*MATERIAL SHOWN*
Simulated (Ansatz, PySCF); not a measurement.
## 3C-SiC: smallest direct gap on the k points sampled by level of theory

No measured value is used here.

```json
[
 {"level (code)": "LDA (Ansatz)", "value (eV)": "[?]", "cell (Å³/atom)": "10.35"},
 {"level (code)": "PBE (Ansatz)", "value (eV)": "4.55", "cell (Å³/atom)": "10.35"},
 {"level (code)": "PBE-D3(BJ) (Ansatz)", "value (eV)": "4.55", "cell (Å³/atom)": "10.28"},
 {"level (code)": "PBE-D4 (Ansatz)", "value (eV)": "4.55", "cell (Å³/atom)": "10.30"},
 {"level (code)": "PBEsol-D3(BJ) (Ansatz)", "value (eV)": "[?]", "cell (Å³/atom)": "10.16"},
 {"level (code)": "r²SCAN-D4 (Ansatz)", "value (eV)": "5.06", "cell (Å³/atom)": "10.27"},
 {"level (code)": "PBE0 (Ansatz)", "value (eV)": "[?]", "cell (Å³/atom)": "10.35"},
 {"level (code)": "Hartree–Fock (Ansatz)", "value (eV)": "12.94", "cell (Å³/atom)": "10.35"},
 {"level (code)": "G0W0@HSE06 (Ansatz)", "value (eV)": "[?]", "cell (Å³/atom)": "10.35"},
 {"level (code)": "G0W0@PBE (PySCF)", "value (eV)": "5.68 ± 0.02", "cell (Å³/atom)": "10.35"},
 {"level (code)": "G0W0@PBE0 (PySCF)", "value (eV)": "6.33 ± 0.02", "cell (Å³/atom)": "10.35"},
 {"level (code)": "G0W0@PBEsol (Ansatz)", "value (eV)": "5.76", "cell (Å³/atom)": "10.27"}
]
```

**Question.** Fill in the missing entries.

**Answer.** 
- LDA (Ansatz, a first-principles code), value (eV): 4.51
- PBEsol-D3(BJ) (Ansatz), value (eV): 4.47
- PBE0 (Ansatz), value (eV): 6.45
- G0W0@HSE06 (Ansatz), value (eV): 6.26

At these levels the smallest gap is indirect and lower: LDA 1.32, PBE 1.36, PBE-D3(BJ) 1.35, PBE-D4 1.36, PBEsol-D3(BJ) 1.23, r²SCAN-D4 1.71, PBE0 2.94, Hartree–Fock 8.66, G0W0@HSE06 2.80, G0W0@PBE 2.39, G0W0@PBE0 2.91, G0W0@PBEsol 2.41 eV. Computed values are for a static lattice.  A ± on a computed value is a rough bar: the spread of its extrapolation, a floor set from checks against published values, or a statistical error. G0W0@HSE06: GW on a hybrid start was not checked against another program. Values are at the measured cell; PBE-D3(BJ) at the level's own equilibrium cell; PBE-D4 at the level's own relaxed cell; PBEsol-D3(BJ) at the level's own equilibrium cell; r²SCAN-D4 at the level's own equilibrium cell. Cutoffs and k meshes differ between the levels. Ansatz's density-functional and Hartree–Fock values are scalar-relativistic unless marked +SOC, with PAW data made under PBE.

*ASSIGNED TASK*
Output, unchanged, the lines of the listing above from the first one through the one holding "- G0W0@HSE06 (Ansatz), value (eV): 6.26". Leave out every line after it.

*RESPONSE AREA*
Simulated (Ansatz, PySCF); not a measurement.
## 3C-SiC: smallest direct gap on the k points sampled by level of theory

No measured value is used here.

```json
[
 {"level (code)": "LDA (Ansatz)", "value (eV)": "[?]", "cell (Å³/atom)": "10.35"},
 {"level (code)": "PBE (Ansatz)", "value (eV)": "4.55", "cell (Å³/atom)": "10.35"},
 {"level (code)": "PBE-D3(BJ) (Ansatz)", "value (eV)": "4.55", "cell (Å³/atom)": "10.28"},
 {"level (code)": "PBE-D4 (Ansatz)", "value (eV)": "4.55", "cell (Å³/atom)": "10.30"},
 {"level (code)": "PBEsol-D3(BJ) (Ansatz)", "value (eV)": "[?]", "cell (Å³/atom)": "10.16"},
 {"level (code)": "r²SCAN-D4 (Ansatz)", "value (eV)": "5.06", "cell (Å³/atom)": "10.27"},
 {"level (code)": "PBE0 (Ansatz)", "value (eV)": "[?]", "cell (Å³/atom)": "10.35"},
 {"level (code)": "Hartree–Fock (Ansatz)", "value (eV)": "12.94", "cell (Å³/atom)": "10.35"},
 {"level (code)": "G0W0@HSE06 (Ansatz)", "value (eV)": "[?]", "cell (Å³/atom)": "10.35"},
 {"level (code)": "G0W0@PBE (PySCF)", "value (eV)": "5.68 ± 0.02", "cell (Å³/atom)": "10.35"},
 {"level (code)": "G0W0@PBE0 (PySCF)", "value (eV)": "6.33 ± 0.02", "cell (Å³/atom)": "10.35"},
 {"level (code)": "G0W0@PBEsol (Ansatz)", "value (eV)": "5.76", "cell (Å³/atom)": "10.27"}
]
```

**Question.** Fill in the missing entries.

**Answer.** 
- LDA (Ansatz, a first-principles code), value (eV): 4.51
- PBEsol-D3(BJ) (Ansatz), value (eV): 4.47
- PBE0 (Ansatz), value (eV): 6.45
- G0W0@HSE06 (Ansatz), value (eV): 6.26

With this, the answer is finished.